_EXERCISE_. Retype, word for word, every line of the records below starting at the one that contains "(μB) | gap |" and ending at the one that contains "Allowing spin polarisation"; include both of those lines and nothing more.

_SUPPLIED INFORMATION_.
++++++++++++++++++++

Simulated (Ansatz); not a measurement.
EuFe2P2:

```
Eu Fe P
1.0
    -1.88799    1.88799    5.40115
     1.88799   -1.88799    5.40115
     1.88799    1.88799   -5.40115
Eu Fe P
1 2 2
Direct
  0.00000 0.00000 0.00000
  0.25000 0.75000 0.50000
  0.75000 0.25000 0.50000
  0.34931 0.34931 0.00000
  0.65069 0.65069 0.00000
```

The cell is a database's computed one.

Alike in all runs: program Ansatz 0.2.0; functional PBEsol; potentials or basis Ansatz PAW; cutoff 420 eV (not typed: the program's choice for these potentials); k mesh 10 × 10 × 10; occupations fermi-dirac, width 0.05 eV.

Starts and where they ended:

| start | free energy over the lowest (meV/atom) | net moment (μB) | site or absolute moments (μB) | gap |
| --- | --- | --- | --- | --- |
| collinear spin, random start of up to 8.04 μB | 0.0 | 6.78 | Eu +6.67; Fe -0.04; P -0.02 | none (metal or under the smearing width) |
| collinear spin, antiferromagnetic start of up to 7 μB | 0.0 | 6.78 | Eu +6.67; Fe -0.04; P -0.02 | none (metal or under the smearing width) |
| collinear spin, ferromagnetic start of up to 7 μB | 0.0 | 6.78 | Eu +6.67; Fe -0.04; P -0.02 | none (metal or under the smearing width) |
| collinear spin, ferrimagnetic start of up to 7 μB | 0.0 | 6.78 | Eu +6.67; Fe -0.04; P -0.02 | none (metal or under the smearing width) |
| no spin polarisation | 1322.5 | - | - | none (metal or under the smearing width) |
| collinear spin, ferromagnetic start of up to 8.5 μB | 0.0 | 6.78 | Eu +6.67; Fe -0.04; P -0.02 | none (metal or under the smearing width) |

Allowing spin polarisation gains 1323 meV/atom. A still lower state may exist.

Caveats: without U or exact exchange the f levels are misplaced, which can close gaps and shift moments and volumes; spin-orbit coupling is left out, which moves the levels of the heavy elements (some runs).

++++++++++++++++++++

_RESPONSE BOX_.
| start | free energy over the lowest (meV/atom) | net moment (μB) | site or absolute moments (μB) | gap |
| --- | --- | --- | --- | --- |
| collinear spin, random start of up to 8.04 μB | 0.0 | 6.78 | Eu +6.67; Fe -0.04; P -0.02 | none (metal or under the smearing width) |
| collinear spin, antiferromagnetic start of up to 7 μB | 0.0 | 6.78 | Eu +6.67; Fe -0.04; P -0.02 | none (metal or under the smearing width) |
| collinear spin, ferromagnetic start of up to 7 μB | 0.0 | 6.78 | Eu +6.67; Fe -0.04; P -0.02 | none (metal or under the smearing width) |
| collinear spin, ferrimagnetic start of up to 7 μB | 0.0 | 6.78 | Eu +6.67; Fe -0.04; P -0.02 | none (metal or under the smearing width) |
| no spin polarisation | 1322.5 | - | - | none (metal or under the smearing width) |
| collinear spin, ferromagnetic start of up to 8.5 μB | 0.0 | 6.78 | Eu +6.67; Fe -0.04; P -0.02 | none (metal or under the smearing width) |

Allowing spin polarisation gains 1323 meV/atom. A still lower state may exist.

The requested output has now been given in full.